▶ _DATA LISTING_
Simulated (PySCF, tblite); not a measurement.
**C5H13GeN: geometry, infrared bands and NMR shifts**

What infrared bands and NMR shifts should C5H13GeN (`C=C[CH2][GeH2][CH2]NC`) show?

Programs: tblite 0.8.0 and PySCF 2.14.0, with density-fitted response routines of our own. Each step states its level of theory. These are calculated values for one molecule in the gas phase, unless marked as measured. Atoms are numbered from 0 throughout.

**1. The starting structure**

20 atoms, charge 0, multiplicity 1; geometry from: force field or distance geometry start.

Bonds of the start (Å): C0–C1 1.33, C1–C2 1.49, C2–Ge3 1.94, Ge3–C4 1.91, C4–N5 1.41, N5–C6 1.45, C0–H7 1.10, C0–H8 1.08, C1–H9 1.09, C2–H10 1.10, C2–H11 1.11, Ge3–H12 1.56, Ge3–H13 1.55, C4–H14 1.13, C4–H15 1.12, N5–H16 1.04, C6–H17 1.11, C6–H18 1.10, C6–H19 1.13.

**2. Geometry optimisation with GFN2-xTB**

▶ _EXERCISE_
Print each entry exactly as it appears above.

▶ _EXERCISE ANSWER_
Simulated (PySCF, tblite); not a measurement.
**C5H13GeN: geometry, infrared bands and NMR shifts**

What infrared bands and NMR shifts should C5H13GeN (`C=C[CH2][GeH2][CH2]NC`) show?

Programs: tblite 0.8.0 and PySCF 2.14.0, with density-fitted response routines of our own. Each step states its level of theory. These are calculated values for one molecule in the gas phase, unless marked as measured. Atoms are numbered from 0 throughout.

**1. The starting structure**

20 atoms, charge 0, multiplicity 1; geometry from: force field or distance geometry start.

Bonds of the start (Å): C0–C1 1.33, C1–C2 1.49, C2–Ge3 1.94, Ge3–C4 1.91, C4–N5 1.41, N5–C6 1.45, C0–H7 1.10, C0–H8 1.08, C1–H9 1.09, C2–H10 1.10, C2–H11 1.11, Ge3–H12 1.56, Ge3–H13 1.55, C4–H14 1.13, C4–H15 1.12, N5–H16 1.04, C6–H17 1.11, C6–H18 1.10, C6–H19 1.13.

**2. Geometry optimisation with GFN2-xTB**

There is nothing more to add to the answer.